#### Supplied records:
[Start of section]
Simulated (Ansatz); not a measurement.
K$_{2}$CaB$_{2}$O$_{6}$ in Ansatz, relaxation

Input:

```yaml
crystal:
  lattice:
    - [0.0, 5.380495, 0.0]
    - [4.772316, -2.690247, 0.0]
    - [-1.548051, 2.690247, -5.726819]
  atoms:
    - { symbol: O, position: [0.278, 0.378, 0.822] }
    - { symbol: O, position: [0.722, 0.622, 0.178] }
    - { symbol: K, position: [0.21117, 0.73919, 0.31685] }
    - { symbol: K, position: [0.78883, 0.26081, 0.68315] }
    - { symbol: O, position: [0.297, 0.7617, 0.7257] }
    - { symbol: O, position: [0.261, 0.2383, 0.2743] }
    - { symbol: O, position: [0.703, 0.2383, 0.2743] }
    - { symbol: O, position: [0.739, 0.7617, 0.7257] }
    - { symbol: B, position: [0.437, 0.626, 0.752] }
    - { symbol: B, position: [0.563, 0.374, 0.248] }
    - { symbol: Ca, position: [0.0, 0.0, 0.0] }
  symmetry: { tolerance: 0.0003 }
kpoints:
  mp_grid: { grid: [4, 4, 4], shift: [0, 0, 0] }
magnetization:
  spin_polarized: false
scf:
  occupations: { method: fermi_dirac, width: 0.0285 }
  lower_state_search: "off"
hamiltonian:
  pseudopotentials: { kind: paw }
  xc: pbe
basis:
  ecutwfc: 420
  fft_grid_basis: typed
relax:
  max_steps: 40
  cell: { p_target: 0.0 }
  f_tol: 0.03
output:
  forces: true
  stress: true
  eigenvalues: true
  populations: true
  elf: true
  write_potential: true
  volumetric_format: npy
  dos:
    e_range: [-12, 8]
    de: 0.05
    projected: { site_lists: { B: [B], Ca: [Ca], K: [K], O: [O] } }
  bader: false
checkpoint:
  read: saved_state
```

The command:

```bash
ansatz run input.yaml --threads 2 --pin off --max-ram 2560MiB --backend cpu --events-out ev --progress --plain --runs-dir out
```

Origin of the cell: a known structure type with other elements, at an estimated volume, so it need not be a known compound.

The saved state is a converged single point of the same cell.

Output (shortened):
[End of section]

#### Action item:
The first line of the entries above marks where to begin; repeat each line exactly through the one that contains "Origin of the", and include that line.

#### Written reply:
Simulated (Ansatz); not a measurement.
K$_{2}$CaB$_{2}$O$_{6}$ in Ansatz, relaxation

Input:

```yaml
crystal:
  lattice:
    - [0.0, 5.380495, 0.0]
    - [4.772316, -2.690247, 0.0]
    - [-1.548051, 2.690247, -5.726819]
  atoms:
    - { symbol: O, position: [0.278, 0.378, 0.822] }
    - { symbol: O, position: [0.722, 0.622, 0.178] }
    - { symbol: K, position: [0.21117, 0.73919, 0.31685] }
    - { symbol: K, position: [0.78883, 0.26081, 0.68315] }
    - { symbol: O, position: [0.297, 0.7617, 0.7257] }
    - { symbol: O, position: [0.261, 0.2383, 0.2743] }
    - { symbol: O, position: [0.703, 0.2383, 0.2743] }
    - { symbol: O, position: [0.739, 0.7617, 0.7257] }
    - { symbol: B, position: [0.437, 0.626, 0.752] }
    - { symbol: B, position: [0.563, 0.374, 0.248] }
    - { symbol: Ca, position: [0.0, 0.0, 0.0] }
  symmetry: { tolerance: 0.0003 }
kpoints:
  mp_grid: { grid: [4, 4, 4], shift: [0, 0, 0] }
magnetization:
  spin_polarized: false
scf:
  occupations: { method: fermi_dirac, width: 0.0285 }
  lower_state_search: "off"
hamiltonian:
  pseudopotentials: { kind: paw }
  xc: pbe
basis:
  ecutwfc: 420
  fft_grid_basis: typed
relax:
  max_steps: 40
  cell: { p_target: 0.0 }
  f_tol: 0.03
output:
  forces: true
  stress: true
  eigenvalues: true
  populations: true
  elf: true
  write_potential: true
  volumetric_format: npy
  dos:
    e_range: [-12, 8]
    de: 0.05
    projected: { site_lists: { B: [B], Ca: [Ca], K: [K], O: [O] } }
  bader: false
checkpoint:
  read: saved_state
```

The command:

```bash
ansatz run input.yaml --threads 2 --pin off --max-ram 2560MiB --backend cpu --events-out ev --progress --plain --runs-dir out
```

Origin of the cell: a known structure type with other elements, at an estimated volume, so it need not be a known compound.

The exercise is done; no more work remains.